## Task item
The whole of the data is to be reproduced exactly.

## Given data
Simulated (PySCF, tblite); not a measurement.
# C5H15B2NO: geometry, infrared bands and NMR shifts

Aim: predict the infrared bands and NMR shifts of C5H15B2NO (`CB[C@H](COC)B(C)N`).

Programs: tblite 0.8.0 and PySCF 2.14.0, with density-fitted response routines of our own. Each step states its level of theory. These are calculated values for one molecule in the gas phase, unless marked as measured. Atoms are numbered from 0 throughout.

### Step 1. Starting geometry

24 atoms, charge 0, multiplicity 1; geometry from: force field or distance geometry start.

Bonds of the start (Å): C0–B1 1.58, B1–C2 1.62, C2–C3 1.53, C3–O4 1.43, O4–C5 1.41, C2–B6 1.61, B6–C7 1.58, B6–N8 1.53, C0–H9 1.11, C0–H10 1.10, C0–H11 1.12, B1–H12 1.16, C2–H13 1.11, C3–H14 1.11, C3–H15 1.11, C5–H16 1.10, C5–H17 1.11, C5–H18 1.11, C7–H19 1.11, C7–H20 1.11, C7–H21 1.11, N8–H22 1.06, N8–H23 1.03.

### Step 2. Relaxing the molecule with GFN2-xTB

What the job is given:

## Exercise solution
Simulated (PySCF, tblite); not a measurement.
# C5H15B2NO: geometry, infrared bands and NMR shifts

Aim: predict the infrared bands and NMR shifts of C5H15B2NO (`CB[C@H](COC)B(C)N`).

Programs: tblite 0.8.0 and PySCF 2.14.0, with density-fitted response routines of our own. Each step states its level of theory. These are calculated values for one molecule in the gas phase, unless marked as measured. Atoms are numbered from 0 throughout.

### Step 1. Starting geometry

24 atoms, charge 0, multiplicity 1; geometry from: force field or distance geometry start.

Bonds of the start (Å): C0–B1 1.58, B1–C2 1.62, C2–C3 1.53, C3–O4 1.43, O4–C5 1.41, C2–B6 1.61, B6–C7 1.58, B6–N8 1.53, C0–H9 1.11, C0–H10 1.10, C0–H11 1.12, B1–H12 1.16, C2–H13 1.11, C3–H14 1.11, C3–H15 1.11, C5–H16 1.10, C5–H17 1.11, C5–H18 1.11, C7–H19 1.11, C7–H20 1.11, C7–H21 1.11, N8–H22 1.06, N8–H23 1.03.

### Step 2. Relaxing the molecule with GFN2-xTB

What the job is given:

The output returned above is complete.